______

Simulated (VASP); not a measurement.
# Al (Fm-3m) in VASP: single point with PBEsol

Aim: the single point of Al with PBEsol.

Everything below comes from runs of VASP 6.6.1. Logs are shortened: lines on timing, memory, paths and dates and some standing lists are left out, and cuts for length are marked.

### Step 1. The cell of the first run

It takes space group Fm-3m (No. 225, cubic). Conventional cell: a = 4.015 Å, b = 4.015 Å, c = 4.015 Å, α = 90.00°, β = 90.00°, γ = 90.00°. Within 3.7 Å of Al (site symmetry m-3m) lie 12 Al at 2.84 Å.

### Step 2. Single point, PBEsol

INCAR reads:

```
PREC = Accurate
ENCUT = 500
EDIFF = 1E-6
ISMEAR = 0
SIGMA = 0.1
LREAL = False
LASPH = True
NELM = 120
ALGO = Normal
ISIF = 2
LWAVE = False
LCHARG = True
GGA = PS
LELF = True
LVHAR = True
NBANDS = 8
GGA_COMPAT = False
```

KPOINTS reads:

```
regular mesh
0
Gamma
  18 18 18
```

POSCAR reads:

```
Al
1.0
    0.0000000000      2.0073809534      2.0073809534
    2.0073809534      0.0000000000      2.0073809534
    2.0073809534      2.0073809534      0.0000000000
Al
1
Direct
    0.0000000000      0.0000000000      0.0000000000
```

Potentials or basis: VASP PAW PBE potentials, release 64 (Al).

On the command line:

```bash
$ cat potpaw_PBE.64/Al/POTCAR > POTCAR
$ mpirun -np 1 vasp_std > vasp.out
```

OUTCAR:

______

ASSIGNMENT:
What you return should be the lines from the start of the data through the line with "### Step 1. The cell of the first run", quoted exactly and nothing more.

REPLY:
Simulated (VASP); not a measurement.
# Al (Fm-3m) in VASP: single point with PBEsol

Aim: the single point of Al with PBEsol.

Everything below comes from runs of VASP 6.6.1. Logs are shortened: lines on timing, memory, paths and dates and some standing lists are left out, and cuts for length are marked.

### Step 1. The cell of the first run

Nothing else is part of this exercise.